▶ **Work item**:
Please return, with no alterations, the lines below from the very first through the one that contains "CH4, charge -1, doublet, at".

▶ **Entries shown**:
▼▼▼

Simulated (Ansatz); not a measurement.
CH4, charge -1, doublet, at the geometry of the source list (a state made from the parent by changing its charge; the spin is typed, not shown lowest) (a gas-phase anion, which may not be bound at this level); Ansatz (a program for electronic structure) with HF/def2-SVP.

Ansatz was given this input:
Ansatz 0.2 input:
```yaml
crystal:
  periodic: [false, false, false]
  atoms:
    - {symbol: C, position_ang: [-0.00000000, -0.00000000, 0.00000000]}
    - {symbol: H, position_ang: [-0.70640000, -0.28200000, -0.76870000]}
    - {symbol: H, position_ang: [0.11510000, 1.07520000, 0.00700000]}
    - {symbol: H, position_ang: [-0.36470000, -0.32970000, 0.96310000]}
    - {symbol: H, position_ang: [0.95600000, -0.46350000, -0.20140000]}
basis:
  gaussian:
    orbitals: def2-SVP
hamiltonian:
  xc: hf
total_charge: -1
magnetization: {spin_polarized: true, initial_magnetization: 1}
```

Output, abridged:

▲▲▲

▶ **Task answer**:
Simulated (Ansatz); not a measurement.
CH4, charge -1, doublet, at the geometry of the source list (a state made from the parent by changing its charge; the spin is typed, not shown lowest) (a gas-phase anion, which may not be bound at this level); Ansatz (a program for electronic structure) with HF/def2-SVP.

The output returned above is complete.